*Work instruction*: The whole listing is to be transcribed exactly as it stands.

*Data shown*:
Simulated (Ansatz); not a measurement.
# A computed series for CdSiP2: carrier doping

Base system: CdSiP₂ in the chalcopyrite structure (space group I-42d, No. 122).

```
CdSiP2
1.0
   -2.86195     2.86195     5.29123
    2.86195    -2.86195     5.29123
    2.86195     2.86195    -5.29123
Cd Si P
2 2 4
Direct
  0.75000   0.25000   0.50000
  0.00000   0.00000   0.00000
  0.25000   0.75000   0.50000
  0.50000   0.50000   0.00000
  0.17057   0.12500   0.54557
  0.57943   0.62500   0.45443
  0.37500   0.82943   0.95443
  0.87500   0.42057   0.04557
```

*Response area*:
Simulated (Ansatz); not a measurement.
# A computed series for CdSiP2: carrier doping

Base system: CdSiP₂ in the chalcopyrite structure (space group I-42d, No. 122).

```
CdSiP2
1.0
   -2.86195     2.86195     5.29123
    2.86195    -2.86195     5.29123
    2.86195     2.86195    -5.29123
Cd Si P
2 2 4
Direct
  0.75000   0.25000   0.50000
  0.00000   0.00000   0.00000
  0.25000   0.75000   0.50000
  0.50000   0.50000   0.00000
  0.17057   0.12500   0.54557
  0.57943   0.62500   0.45443
  0.37500   0.82943   0.95443
  0.87500   0.42057   0.04557
```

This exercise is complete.